◆ **WORK INSTRUCTION**
In the entries that follow, find the line containing "in what ratio?"; from there, copy every line exactly through the line containing "In this model".

[[ DATASET CONTENT, beginning ]]

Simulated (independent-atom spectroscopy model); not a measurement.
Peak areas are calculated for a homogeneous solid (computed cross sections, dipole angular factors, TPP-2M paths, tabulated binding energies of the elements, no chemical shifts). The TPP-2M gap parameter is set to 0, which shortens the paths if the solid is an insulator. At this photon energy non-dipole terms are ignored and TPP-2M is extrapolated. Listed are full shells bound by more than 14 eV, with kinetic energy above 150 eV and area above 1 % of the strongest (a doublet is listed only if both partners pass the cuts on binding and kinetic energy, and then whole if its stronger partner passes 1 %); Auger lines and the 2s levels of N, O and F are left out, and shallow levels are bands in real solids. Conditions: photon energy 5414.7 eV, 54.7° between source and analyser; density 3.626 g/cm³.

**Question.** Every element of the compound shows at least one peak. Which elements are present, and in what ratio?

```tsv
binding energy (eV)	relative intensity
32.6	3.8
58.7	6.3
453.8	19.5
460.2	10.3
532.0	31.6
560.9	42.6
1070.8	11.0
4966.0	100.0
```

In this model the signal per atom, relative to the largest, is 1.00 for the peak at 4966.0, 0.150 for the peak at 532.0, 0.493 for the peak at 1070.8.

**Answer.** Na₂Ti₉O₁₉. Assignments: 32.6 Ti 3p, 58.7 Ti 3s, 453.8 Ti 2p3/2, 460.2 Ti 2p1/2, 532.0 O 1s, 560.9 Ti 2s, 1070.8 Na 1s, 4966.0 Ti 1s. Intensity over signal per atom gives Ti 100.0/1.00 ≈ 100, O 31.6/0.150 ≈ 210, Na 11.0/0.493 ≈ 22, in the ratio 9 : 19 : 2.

[[ DATASET CONTENT, end ]]

◆ **RESPONSE**
**Question.** Every element of the compound shows at least one peak. Which elements are present, and in what ratio?

```tsv
binding energy (eV)	relative intensity
32.6	3.8
58.7	6.3
453.8	19.5
460.2	10.3
532.0	31.6
560.9	42.6
1070.8	11.0
4966.0	100.0
```

In this model the signal per atom, relative to the largest, is 1.00 for the peak at 4966.0, 0.150 for the peak at 532.0, 0.493 for the peak at 1070.8.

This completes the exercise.